Extracted entries:
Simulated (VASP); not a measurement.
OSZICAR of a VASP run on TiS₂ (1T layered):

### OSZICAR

Work request: Print the lines above, unchanged, from the start of the records to the line with "OSZICAR of a", including that final line.

Exercise response:
Simulated (VASP); not a measurement.
OSZICAR of a VASP run on TiS₂ (1T layered):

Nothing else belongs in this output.